# Excerpted records
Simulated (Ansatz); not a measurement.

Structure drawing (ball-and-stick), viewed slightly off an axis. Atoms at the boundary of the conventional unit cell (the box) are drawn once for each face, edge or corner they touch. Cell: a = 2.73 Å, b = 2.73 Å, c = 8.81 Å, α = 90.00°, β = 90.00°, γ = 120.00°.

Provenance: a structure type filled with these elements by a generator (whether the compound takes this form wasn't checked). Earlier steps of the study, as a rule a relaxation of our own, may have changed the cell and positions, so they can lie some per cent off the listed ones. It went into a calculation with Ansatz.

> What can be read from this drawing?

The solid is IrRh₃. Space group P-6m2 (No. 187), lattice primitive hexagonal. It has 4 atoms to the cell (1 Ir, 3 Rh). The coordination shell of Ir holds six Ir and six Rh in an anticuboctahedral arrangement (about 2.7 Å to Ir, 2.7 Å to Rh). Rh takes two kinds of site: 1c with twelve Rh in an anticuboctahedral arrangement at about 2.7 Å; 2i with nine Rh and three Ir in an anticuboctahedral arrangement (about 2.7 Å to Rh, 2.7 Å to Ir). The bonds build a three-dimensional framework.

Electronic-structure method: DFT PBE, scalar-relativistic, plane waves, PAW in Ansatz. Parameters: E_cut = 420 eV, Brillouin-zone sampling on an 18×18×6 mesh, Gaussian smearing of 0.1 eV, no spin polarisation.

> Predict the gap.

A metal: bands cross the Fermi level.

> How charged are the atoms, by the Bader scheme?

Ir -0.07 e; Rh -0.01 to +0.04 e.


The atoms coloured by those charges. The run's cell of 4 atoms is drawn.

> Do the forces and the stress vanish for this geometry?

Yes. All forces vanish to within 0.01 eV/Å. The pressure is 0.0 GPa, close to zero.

# Assignment
In the entries above, the lines from the one bearing "Structure drawing (ball-and-stick), viewed" up to and including the one bearing "from this drawing?" should be transcribed exactly; no other line is wanted.

# Answer box
Structure drawing (ball-and-stick), viewed slightly off an axis. Atoms at the boundary of the conventional unit cell (the box) are drawn once for each face, edge or corner they touch. Cell: a = 2.73 Å, b = 2.73 Å, c = 8.81 Å, α = 90.00°, β = 90.00°, γ = 120.00°.

Provenance: a structure type filled with these elements by a generator (whether the compound takes this form wasn't checked). Earlier steps of the study, as a rule a relaxation of our own, may have changed the cell and positions, so they can lie some per cent off the listed ones. It went into a calculation with Ansatz.

> What can be read from this drawing?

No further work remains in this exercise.